══════════

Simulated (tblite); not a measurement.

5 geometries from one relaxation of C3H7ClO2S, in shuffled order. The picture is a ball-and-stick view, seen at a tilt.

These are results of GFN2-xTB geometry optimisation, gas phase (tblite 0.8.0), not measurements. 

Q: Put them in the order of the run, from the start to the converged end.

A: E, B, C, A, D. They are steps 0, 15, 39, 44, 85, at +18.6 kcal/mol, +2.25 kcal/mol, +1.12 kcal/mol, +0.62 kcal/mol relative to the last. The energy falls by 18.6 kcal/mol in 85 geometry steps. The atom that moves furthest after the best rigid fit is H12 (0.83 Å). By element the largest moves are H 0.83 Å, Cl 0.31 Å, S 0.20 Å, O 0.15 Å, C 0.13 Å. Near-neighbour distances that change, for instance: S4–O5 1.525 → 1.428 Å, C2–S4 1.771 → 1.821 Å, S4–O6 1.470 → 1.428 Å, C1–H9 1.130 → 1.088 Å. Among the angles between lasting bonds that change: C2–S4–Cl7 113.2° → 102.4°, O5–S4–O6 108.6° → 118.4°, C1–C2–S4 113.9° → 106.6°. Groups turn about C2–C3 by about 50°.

══════════

=== Work task ===
What is needed is an exact copy of every record above.

=== Problem solution ===
Simulated (tblite); not a measurement.

5 geometries from one relaxation of C3H7ClO2S, in shuffled order. The picture is a ball-and-stick view, seen at a tilt.

These are results of GFN2-xTB geometry optimisation, gas phase (tblite 0.8.0), not measurements. 

Q: Put them in the order of the run, from the start to the converged end.

A: E, B, C, A, D. They are steps 0, 15, 39, 44, 85, at +18.6 kcal/mol, +2.25 kcal/mol, +1.12 kcal/mol, +0.62 kcal/mol relative to the last. The energy falls by 18.6 kcal/mol in 85 geometry steps. The atom that moves furthest after the best rigid fit is H12 (0.83 Å). By element the largest moves are H 0.83 Å, Cl 0.31 Å, S 0.20 Å, O 0.15 Å, C 0.13 Å. Near-neighbour distances that change, for instance: S4–O5 1.525 → 1.428 Å, C2–S4 1.771 → 1.821 Å, S4–O6 1.470 → 1.428 Å, C1–H9 1.130 → 1.088 Å. Among the angles between lasting bonds that change: C2–S4–Cl7 113.2° → 102.4°, O5–S4–O6 108.6° → 118.4°, C1–C2–S4 113.9° → 106.6°. Groups turn about C2–C3 by about 50°.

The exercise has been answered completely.